=== EXERCISE ===
All lines up to and including the one that contains "### Question" are to be transcribed exactly, starting from the first line of the records.

======== ENTRIES PROVIDED ========

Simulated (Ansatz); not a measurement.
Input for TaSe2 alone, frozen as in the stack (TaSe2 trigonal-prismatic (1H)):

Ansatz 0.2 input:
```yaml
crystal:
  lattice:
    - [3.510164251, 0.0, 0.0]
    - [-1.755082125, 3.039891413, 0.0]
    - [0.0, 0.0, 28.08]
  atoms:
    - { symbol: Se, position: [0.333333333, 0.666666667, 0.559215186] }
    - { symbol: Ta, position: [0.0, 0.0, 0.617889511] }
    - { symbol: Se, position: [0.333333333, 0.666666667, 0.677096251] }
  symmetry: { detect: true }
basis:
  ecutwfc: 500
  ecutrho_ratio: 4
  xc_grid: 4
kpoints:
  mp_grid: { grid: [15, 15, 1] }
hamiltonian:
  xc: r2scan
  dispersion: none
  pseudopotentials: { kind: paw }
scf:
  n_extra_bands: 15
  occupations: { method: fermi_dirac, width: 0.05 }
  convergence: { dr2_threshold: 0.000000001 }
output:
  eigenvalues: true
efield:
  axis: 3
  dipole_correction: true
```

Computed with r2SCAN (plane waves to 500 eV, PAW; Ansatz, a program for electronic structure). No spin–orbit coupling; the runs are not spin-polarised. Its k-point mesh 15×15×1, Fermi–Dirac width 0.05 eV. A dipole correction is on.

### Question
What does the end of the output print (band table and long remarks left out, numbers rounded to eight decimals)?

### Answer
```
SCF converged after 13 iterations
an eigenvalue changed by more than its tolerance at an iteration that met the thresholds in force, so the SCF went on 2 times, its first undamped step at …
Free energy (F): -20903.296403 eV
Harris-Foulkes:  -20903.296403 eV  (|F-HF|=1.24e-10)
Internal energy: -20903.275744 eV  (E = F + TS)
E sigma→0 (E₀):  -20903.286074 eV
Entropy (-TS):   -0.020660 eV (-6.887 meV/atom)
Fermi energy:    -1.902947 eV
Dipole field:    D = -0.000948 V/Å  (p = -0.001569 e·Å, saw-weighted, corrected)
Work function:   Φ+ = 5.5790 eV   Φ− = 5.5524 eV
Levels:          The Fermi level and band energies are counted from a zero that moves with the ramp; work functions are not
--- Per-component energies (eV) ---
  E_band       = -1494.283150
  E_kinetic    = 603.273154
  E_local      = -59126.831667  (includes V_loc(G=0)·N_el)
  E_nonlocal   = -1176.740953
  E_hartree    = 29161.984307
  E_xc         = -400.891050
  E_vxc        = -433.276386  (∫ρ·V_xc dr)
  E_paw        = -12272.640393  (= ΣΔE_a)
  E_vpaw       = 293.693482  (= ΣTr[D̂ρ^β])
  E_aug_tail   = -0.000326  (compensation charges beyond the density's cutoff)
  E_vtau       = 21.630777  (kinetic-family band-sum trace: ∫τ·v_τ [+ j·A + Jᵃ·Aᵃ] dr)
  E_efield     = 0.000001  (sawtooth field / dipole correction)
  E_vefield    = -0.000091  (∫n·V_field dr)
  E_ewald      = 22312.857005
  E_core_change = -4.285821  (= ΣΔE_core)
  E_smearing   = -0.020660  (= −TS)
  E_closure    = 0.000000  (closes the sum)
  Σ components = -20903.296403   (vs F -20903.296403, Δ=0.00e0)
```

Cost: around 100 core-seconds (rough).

========

=== EXERCISE RESULT ===
Simulated (Ansatz); not a measurement.
Input for TaSe2 alone, frozen as in the stack (TaSe2 trigonal-prismatic (1H)):

Ansatz 0.2 input:
```yaml
crystal:
  lattice:
    - [3.510164251, 0.0, 0.0]
    - [-1.755082125, 3.039891413, 0.0]
    - [0.0, 0.0, 28.08]
  atoms:
    - { symbol: Se, position: [0.333333333, 0.666666667, 0.559215186] }
    - { symbol: Ta, position: [0.0, 0.0, 0.617889511] }
    - { symbol: Se, position: [0.333333333, 0.666666667, 0.677096251] }
  symmetry: { detect: true }
basis:
  ecutwfc: 500
  ecutrho_ratio: 4
  xc_grid: 4
kpoints:
  mp_grid: { grid: [15, 15, 1] }
hamiltonian:
  xc: r2scan
  dispersion: none
  pseudopotentials: { kind: paw }
scf:
  n_extra_bands: 15
  occupations: { method: fermi_dirac, width: 0.05 }
  convergence: { dr2_threshold: 0.000000001 }
output:
  eigenvalues: true
efield:
  axis: 3
  dipole_correction: true
```

Computed with r2SCAN (plane waves to 500 eV, PAW; Ansatz, a program for electronic structure). No spin–orbit coupling; the runs are not spin-polarised. Its k-point mesh 15×15×1, Fermi–Dirac width 0.05 eV. A dipole correction is on.

### Question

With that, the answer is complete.